* * * *

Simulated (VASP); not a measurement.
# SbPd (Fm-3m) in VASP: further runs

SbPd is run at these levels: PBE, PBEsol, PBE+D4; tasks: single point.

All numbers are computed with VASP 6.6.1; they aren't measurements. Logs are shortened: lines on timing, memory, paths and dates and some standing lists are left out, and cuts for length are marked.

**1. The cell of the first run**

* * * *

REQUIREMENT » What you write must match the records above line for line.

ANSWER SECTION »
Simulated (VASP); not a measurement.
# SbPd (Fm-3m) in VASP: further runs

SbPd is run at these levels: PBE, PBEsol, PBE+D4; tasks: single point.

All numbers are computed with VASP 6.6.1; they aren't measurements. Logs are shortened: lines on timing, memory, paths and dates and some standing lists are left out, and cuts for length are marked.

**1. The cell of the first run**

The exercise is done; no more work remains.